● Record set:
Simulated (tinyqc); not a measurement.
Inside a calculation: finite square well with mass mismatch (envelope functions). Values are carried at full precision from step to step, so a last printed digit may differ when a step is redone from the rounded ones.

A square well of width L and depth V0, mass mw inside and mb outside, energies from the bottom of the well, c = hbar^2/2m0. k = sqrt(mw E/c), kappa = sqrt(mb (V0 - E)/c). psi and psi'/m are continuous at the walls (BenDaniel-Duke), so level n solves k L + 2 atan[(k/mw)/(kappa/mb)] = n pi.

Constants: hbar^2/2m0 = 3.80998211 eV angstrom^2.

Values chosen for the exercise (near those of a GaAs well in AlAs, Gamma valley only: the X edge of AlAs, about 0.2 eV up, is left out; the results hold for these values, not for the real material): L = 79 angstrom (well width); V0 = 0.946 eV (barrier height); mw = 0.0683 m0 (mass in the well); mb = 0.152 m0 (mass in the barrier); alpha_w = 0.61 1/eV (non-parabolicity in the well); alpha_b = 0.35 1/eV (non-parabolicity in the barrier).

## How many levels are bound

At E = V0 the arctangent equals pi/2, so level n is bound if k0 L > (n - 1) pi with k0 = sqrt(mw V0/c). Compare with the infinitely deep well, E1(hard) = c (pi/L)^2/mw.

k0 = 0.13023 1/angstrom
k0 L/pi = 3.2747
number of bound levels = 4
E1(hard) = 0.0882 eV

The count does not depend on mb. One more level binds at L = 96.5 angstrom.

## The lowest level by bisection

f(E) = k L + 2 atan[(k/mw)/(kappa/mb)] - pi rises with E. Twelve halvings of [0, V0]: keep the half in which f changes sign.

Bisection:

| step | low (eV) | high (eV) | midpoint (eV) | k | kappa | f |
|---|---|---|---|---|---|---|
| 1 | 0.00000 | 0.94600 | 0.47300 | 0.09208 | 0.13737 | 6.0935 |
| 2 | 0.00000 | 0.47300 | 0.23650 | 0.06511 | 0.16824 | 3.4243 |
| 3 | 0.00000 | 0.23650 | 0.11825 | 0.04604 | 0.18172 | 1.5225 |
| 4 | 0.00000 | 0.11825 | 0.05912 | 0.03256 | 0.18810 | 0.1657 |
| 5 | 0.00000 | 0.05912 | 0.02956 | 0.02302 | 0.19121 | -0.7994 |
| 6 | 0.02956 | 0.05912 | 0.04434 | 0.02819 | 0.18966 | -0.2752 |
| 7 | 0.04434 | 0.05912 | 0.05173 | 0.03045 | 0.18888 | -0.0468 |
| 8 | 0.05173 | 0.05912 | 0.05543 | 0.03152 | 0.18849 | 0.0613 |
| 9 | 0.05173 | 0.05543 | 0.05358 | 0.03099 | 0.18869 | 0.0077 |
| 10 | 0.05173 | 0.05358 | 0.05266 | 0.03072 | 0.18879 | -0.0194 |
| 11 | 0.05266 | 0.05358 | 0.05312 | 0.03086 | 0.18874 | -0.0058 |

● Work item:
Give back, unchanged, the run of lines in the listing above that begins at the line containing "0.18869 | 0.0077 |" and ends at the line containing "0.18879 | -0.0194 |", both included.

● Exercise response:
| 9 | 0.05173 | 0.05543 | 0.05358 | 0.03099 | 0.18869 | 0.0077 |
| 10 | 0.05173 | 0.05358 | 0.05266 | 0.03072 | 0.18879 | -0.0194 |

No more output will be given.